DATA RECORDS
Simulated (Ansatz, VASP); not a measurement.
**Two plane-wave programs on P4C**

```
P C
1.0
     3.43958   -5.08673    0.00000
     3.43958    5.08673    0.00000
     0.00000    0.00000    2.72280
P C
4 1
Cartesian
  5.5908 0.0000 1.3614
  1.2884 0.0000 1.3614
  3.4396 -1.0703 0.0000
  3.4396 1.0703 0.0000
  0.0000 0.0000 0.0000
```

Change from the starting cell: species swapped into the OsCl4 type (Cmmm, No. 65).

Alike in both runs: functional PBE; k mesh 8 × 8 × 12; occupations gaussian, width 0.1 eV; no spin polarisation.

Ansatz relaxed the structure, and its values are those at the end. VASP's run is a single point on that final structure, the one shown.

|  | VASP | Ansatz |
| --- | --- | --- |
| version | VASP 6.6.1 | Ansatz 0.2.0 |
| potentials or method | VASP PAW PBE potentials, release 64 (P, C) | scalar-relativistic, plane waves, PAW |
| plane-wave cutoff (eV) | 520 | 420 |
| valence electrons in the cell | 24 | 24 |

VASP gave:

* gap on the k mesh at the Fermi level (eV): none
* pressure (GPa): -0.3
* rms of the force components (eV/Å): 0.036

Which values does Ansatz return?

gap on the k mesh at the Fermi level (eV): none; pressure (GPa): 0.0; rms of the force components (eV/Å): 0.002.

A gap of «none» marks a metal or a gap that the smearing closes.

TASK ITEM
Repeat, exactly as they stand above, the lines from the line with "VASP | Ansatz |" to the line with "gap on the k mesh at the Fermi level (eV): none;", both lines included.

EXERCISE RESPONSE
|  | VASP | Ansatz |
| --- | --- | --- |
| version | VASP 6.6.1 | Ansatz 0.2.0 |
| potentials or method | VASP PAW PBE potentials, release 64 (P, C) | scalar-relativistic, plane waves, PAW |
| plane-wave cutoff (eV) | 520 | 420 |
| valence electrons in the cell | 24 | 24 |

VASP gave:

* gap on the k mesh at the Fermi level (eV): none
* pressure (GPa): -0.3
* rms of the force components (eV/Å): 0.036

Which values does Ansatz return?

gap on the k mesh at the Fermi level (eV): none; pressure (GPa): 0.0; rms of the force components (eV/Å): 0.002.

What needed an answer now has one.